----------

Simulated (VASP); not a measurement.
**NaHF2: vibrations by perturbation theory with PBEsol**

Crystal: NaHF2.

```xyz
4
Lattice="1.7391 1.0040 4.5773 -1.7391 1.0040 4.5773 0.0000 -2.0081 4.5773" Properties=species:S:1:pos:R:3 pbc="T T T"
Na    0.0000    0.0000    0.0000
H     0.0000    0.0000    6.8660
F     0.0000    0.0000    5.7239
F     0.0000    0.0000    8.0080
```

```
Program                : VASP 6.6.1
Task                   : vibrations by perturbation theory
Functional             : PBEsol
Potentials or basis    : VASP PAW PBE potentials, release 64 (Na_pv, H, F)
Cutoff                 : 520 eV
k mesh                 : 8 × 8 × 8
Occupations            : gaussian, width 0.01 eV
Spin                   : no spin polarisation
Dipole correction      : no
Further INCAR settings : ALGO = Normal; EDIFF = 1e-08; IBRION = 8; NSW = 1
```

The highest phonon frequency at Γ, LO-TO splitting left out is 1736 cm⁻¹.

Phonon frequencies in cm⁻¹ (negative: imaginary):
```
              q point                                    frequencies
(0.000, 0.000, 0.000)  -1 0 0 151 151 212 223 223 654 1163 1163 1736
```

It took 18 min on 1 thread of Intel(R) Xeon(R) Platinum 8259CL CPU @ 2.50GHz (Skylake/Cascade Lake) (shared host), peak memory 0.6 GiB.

----------

▶ ASSIGNED TASK:
Exactly as they stand above, retype all of the records.

▶ SOLUTION:
Simulated (VASP); not a measurement.
**NaHF2: vibrations by perturbation theory with PBEsol**

Crystal: NaHF2.

```xyz
4
Lattice="1.7391 1.0040 4.5773 -1.7391 1.0040 4.5773 0.0000 -2.0081 4.5773" Properties=species:S:1:pos:R:3 pbc="T T T"
Na    0.0000    0.0000    0.0000
H     0.0000    0.0000    6.8660
F     0.0000    0.0000    5.7239
F     0.0000    0.0000    8.0080
```

```
Program                : VASP 6.6.1
Task                   : vibrations by perturbation theory
Functional             : PBEsol
Potentials or basis    : VASP PAW PBE potentials, release 64 (Na_pv, H, F)
Cutoff                 : 520 eV
k mesh                 : 8 × 8 × 8
Occupations            : gaussian, width 0.01 eV
Spin                   : no spin polarisation
Dipole correction      : no
Further INCAR settings : ALGO = Normal; EDIFF = 1e-08; IBRION = 8; NSW = 1
```

The highest phonon frequency at Γ, LO-TO splitting left out is 1736 cm⁻¹.

Phonon frequencies in cm⁻¹ (negative: imaginary):
```
              q point                                    frequencies
(0.000, 0.000, 0.000)  -1 0 0 151 151 212 223 223 654 1163 1163 1736
```

It took 18 min on 1 thread of Intel(R) Xeon(R) Platinum 8259CL CPU @ 2.50GHz (Skylake/Cascade Lake) (shared host), peak memory 0.6 GiB.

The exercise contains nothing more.